* [Activity]: Give again the lines of the data from its first line through the line with "This cell was". Change nothing.

Information provided below:

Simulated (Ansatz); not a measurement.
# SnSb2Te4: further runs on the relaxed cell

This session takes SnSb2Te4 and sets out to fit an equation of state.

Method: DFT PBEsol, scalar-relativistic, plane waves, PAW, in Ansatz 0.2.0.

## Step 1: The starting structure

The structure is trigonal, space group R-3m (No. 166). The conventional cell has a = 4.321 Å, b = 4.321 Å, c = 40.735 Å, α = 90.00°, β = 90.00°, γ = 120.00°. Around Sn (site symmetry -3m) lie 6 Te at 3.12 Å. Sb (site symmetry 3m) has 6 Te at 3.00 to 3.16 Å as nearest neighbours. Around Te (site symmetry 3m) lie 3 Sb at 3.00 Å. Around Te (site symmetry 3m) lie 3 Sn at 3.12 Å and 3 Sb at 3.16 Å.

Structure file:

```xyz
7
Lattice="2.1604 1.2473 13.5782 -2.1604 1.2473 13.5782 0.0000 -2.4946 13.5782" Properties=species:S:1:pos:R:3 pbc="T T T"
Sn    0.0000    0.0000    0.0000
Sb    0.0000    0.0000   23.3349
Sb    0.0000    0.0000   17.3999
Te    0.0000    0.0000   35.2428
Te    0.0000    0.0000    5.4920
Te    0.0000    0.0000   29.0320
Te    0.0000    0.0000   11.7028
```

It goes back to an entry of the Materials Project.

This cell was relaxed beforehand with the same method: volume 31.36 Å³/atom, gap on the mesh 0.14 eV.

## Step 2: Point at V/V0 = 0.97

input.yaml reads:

End of Information provided.

* [Exercise response]:
Simulated (Ansatz); not a measurement.
# SnSb2Te4: further runs on the relaxed cell

This session takes SnSb2Te4 and sets out to fit an equation of state.

Method: DFT PBEsol, scalar-relativistic, plane waves, PAW, in Ansatz 0.2.0.

## Step 1: The starting structure

The structure is trigonal, space group R-3m (No. 166). The conventional cell has a = 4.321 Å, b = 4.321 Å, c = 40.735 Å, α = 90.00°, β = 90.00°, γ = 120.00°. Around Sn (site symmetry -3m) lie 6 Te at 3.12 Å. Sb (site symmetry 3m) has 6 Te at 3.00 to 3.16 Å as nearest neighbours. Around Te (site symmetry 3m) lie 3 Sb at 3.00 Å. Around Te (site symmetry 3m) lie 3 Sn at 3.12 Å and 3 Sb at 3.16 Å.

Structure file:

```xyz
7
Lattice="2.1604 1.2473 13.5782 -2.1604 1.2473 13.5782 0.0000 -2.4946 13.5782" Properties=species:S:1:pos:R:3 pbc="T T T"
Sn    0.0000    0.0000    0.0000
Sb    0.0000    0.0000   23.3349
Sb    0.0000    0.0000   17.3999
Te    0.0000    0.0000   35.2428
Te    0.0000    0.0000    5.4920
Te    0.0000    0.0000   29.0320
Te    0.0000    0.0000   11.7028
```

It goes back to an entry of the Materials Project.

This cell was relaxed beforehand with the same method: volume 31.36 Å³/atom, gap on the mesh 0.14 eV.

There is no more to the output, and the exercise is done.